▶ [Material shown]:
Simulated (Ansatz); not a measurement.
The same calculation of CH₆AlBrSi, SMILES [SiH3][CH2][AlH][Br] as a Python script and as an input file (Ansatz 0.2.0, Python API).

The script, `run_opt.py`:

▶ [Assigned task]:
The expected output is every record, repeated exactly.

▶ [Exercise result]:
Simulated (Ansatz); not a measurement.
The same calculation of CH₆AlBrSi, SMILES [SiH3][CH2][AlH][Br] as a Python script and as an input file (Ansatz 0.2.0, Python API).

The script, `run_opt.py`:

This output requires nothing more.